■ **Exercise**
Give back, exactly as written, the lines from the beginning of the listing through the one that contains "cell: 1.54 eV".

■ **Excerpted data**
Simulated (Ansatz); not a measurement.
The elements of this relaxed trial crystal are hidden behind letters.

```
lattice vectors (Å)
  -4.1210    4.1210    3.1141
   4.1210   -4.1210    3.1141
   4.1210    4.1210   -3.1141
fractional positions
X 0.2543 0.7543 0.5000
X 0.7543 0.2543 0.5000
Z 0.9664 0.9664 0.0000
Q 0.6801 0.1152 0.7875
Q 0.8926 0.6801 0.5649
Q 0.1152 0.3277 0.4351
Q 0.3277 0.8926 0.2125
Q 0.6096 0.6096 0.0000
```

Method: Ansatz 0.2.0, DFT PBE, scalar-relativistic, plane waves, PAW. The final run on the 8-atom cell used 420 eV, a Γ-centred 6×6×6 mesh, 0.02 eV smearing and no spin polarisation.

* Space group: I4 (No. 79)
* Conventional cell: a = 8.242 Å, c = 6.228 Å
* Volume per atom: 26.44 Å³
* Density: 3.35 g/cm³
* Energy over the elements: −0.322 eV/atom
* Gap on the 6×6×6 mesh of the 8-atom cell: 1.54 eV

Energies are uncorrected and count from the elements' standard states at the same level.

■ **Written solution**
Simulated (Ansatz); not a measurement.
The elements of this relaxed trial crystal are hidden behind letters.

```
lattice vectors (Å)
  -4.1210    4.1210    3.1141
   4.1210   -4.1210    3.1141
   4.1210    4.1210   -3.1141
fractional positions
X 0.2543 0.7543 0.5000
X 0.7543 0.2543 0.5000
Z 0.9664 0.9664 0.0000
Q 0.6801 0.1152 0.7875
Q 0.8926 0.6801 0.5649
Q 0.1152 0.3277 0.4351
Q 0.3277 0.8926 0.2125
Q 0.6096 0.6096 0.0000
```

Method: Ansatz 0.2.0, DFT PBE, scalar-relativistic, plane waves, PAW. The final run on the 8-atom cell used 420 eV, a Γ-centred 6×6×6 mesh, 0.02 eV smearing and no spin polarisation.

* Space group: I4 (No. 79)
* Conventional cell: a = 8.242 Å, c = 6.228 Å
* Volume per atom: 26.44 Å³
* Density: 3.35 g/cm³
* Energy over the elements: −0.322 eV/atom
* Gap on the 6×6×6 mesh of the 8-atom cell: 1.54 eV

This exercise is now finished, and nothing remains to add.